## GIVEN INFORMATION
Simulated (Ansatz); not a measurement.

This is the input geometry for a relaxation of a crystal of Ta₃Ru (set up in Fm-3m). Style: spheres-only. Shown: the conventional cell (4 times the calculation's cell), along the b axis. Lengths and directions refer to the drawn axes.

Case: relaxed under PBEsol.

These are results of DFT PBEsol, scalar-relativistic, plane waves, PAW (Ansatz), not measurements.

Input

## ACTIVITY
The data are to be transcribed in full, exactly as given.

## YOUR RESPONSE
Simulated (Ansatz); not a measurement.

This is the input geometry for a relaxation of a crystal of Ta₃Ru (set up in Fm-3m). Style: spheres-only. Shown: the conventional cell (4 times the calculation's cell), along the b axis. Lengths and directions refer to the drawn axes.

Case: relaxed under PBEsol.

These are results of DFT PBEsol, scalar-relativistic, plane waves, PAW (Ansatz), not measurements.

Input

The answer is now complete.